----- Input data

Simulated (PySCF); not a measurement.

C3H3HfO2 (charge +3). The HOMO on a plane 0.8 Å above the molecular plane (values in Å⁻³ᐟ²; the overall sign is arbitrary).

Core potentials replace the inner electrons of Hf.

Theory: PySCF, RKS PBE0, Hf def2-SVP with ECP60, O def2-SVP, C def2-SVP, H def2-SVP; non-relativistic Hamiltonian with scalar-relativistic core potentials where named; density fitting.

----------

=== Work task ===
Reproduce every line of the data so that nothing differs from the original.

=== Answer section ===
Simulated (PySCF); not a measurement.

C3H3HfO2 (charge +3). The HOMO on a plane 0.8 Å above the molecular plane (values in Å⁻³ᐟ²; the overall sign is arbitrary).

Core potentials replace the inner electrons of Hf.

Theory: PySCF, RKS PBE0, Hf def2-SVP with ECP60, O def2-SVP, C def2-SVP, H def2-SVP; non-relativistic Hamiltonian with scalar-relativistic core potentials where named; density fitting.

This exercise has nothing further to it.